### BRIEF
Write out, unaltered, each line from the top of the records below down to the line where "5.73 5.73 |" appears, that line included.

### LISTED RECORDS
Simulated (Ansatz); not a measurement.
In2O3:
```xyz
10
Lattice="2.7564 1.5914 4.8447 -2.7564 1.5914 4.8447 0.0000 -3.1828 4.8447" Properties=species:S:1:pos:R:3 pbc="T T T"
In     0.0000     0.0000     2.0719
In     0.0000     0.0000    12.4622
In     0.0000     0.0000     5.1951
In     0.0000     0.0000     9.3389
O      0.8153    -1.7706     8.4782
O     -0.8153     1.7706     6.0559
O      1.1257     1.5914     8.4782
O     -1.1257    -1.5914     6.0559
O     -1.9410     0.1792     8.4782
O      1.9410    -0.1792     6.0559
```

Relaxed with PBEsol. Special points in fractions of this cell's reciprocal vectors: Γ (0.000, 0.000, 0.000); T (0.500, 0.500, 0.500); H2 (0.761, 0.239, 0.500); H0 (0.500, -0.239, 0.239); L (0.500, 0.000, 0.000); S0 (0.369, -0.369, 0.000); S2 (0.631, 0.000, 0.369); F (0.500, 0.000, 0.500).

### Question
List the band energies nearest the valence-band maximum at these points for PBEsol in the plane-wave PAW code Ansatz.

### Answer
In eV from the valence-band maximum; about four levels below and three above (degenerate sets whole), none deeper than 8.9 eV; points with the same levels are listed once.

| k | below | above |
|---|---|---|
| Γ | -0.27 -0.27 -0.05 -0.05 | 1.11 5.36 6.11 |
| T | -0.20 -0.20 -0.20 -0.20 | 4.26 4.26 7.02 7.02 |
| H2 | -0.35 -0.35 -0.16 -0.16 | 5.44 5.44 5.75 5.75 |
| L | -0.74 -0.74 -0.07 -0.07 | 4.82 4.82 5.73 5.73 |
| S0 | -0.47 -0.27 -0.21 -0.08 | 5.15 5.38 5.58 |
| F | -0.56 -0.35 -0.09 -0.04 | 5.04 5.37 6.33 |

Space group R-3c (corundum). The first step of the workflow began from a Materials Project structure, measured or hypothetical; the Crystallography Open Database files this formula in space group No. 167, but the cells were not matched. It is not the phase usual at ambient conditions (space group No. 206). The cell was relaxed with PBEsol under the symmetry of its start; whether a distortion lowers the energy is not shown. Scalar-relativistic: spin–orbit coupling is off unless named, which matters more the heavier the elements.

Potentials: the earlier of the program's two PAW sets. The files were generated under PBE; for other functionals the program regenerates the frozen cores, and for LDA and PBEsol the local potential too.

### SOLUTION
Simulated (Ansatz); not a measurement.
In2O3:
```xyz
10
Lattice="2.7564 1.5914 4.8447 -2.7564 1.5914 4.8447 0.0000 -3.1828 4.8447" Properties=species:S:1:pos:R:3 pbc="T T T"
In     0.0000     0.0000     2.0719
In     0.0000     0.0000    12.4622
In     0.0000     0.0000     5.1951
In     0.0000     0.0000     9.3389
O      0.8153    -1.7706     8.4782
O     -0.8153     1.7706     6.0559
O      1.1257     1.5914     8.4782
O     -1.1257    -1.5914     6.0559
O     -1.9410     0.1792     8.4782
O      1.9410    -0.1792     6.0559
```

Relaxed with PBEsol. Special points in fractions of this cell's reciprocal vectors: Γ (0.000, 0.000, 0.000); T (0.500, 0.500, 0.500); H2 (0.761, 0.239, 0.500); H0 (0.500, -0.239, 0.239); L (0.500, 0.000, 0.000); S0 (0.369, -0.369, 0.000); S2 (0.631, 0.000, 0.369); F (0.500, 0.000, 0.500).

### Question
List the band energies nearest the valence-band maximum at these points for PBEsol in the plane-wave PAW code Ansatz.

### Answer
In eV from the valence-band maximum; about four levels below and three above (degenerate sets whole), none deeper than 8.9 eV; points with the same levels are listed once.

| k | below | above |
|---|---|---|
| Γ | -0.27 -0.27 -0.05 -0.05 | 1.11 5.36 6.11 |
| T | -0.20 -0.20 -0.20 -0.20 | 4.26 4.26 7.02 7.02 |
| H2 | -0.35 -0.35 -0.16 -0.16 | 5.44 5.44 5.75 5.75 |
| L | -0.74 -0.74 -0.07 -0.07 | 4.82 4.82 5.73 5.73 |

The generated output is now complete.